(THE DATA):
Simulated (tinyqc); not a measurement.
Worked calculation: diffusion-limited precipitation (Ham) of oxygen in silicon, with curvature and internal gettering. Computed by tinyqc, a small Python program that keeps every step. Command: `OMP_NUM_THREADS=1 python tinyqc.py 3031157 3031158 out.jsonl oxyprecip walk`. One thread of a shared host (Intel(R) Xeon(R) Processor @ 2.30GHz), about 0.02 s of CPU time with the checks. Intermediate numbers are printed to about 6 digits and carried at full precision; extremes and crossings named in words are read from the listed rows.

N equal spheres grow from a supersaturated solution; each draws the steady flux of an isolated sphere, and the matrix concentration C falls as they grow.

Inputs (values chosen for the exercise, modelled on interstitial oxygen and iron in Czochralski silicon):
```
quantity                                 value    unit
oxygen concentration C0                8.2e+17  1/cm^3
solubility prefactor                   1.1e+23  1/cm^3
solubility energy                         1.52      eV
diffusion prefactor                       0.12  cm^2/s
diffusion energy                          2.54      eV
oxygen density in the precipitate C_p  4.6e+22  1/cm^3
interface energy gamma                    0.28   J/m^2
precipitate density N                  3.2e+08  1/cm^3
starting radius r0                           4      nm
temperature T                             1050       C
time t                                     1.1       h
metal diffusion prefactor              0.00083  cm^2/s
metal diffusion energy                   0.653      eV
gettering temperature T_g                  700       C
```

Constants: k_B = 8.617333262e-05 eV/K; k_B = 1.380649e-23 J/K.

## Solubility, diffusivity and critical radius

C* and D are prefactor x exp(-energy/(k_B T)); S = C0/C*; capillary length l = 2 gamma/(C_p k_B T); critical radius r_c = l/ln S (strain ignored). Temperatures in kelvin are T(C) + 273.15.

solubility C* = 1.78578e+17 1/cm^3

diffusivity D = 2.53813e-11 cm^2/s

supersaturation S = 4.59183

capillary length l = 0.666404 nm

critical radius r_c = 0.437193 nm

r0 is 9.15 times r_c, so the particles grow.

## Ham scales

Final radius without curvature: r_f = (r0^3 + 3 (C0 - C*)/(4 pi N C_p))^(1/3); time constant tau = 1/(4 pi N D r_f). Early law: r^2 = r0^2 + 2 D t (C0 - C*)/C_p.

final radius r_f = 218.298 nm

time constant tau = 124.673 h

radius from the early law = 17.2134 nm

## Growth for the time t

(TASK ITEM): Would you copy, unchanged, the stretch of the records above that begins at the line containing "capillary length l = 0.666404 nm" and ends at the line containing "final radius r_f = 218.298 nm", and only that?

(EXERCISE RESPONSE):
capillary length l = 0.666404 nm

critical radius r_c = 0.437193 nm

r0 is 9.15 times r_c, so the particles grow.

## Ham scales

Final radius without curvature: r_f = (r0^3 + 3 (C0 - C*)/(4 pi N C_p))^(1/3); time constant tau = 1/(4 pi N D r_f). Early law: r^2 = r0^2 + 2 D t (C0 - C*)/C_p.

final radius r_f = 218.298 nm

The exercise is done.